Required action: Please reproduce the records, omitting nothing and changing nothing.

*** Input data

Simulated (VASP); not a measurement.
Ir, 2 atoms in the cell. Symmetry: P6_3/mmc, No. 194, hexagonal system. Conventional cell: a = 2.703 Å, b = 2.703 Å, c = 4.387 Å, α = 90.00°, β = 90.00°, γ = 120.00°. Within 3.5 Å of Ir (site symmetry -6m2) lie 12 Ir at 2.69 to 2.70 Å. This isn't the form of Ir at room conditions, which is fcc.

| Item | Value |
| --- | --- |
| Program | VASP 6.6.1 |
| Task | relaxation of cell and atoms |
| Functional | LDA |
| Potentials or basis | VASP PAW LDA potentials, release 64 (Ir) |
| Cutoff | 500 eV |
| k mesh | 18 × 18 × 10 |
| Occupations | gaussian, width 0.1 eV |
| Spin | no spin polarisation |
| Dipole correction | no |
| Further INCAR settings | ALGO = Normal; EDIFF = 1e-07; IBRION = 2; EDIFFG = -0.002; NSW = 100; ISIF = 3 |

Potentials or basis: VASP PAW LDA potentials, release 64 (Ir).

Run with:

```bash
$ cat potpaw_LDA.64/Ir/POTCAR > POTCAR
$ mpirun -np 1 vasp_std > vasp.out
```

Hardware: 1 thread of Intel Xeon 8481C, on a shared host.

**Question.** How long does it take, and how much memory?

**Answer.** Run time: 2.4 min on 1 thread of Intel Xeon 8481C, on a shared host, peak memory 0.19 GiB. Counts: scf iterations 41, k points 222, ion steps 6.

******

Written solution:
Simulated (VASP); not a measurement.
Ir, 2 atoms in the cell. Symmetry: P6_3/mmc, No. 194, hexagonal system. Conventional cell: a = 2.703 Å, b = 2.703 Å, c = 4.387 Å, α = 90.00°, β = 90.00°, γ = 120.00°. Within 3.5 Å of Ir (site symmetry -6m2) lie 12 Ir at 2.69 to 2.70 Å. This isn't the form of Ir at room conditions, which is fcc.

| Item | Value |
| --- | --- |
| Program | VASP 6.6.1 |
| Task | relaxation of cell and atoms |
| Functional | LDA |
| Potentials or basis | VASP PAW LDA potentials, release 64 (Ir) |
| Cutoff | 500 eV |
| k mesh | 18 × 18 × 10 |
| Occupations | gaussian, width 0.1 eV |
| Spin | no spin polarisation |
| Dipole correction | no |
| Further INCAR settings | ALGO = Normal; EDIFF = 1e-07; IBRION = 2; EDIFFG = -0.002; NSW = 100; ISIF = 3 |

Potentials or basis: VASP PAW LDA potentials, release 64 (Ir).

Run with:

```bash
$ cat potpaw_LDA.64/Ir/POTCAR > POTCAR
$ mpirun -np 1 vasp_std > vasp.out
```

Hardware: 1 thread of Intel Xeon 8481C, on a shared host.

**Question.** How long does it take, and how much memory?

**Answer.** Run time: 2.4 min on 1 thread of Intel Xeon 8481C, on a shared host, peak memory 0.19 GiB. Counts: scf iterations 41, k points 222, ion steps 6.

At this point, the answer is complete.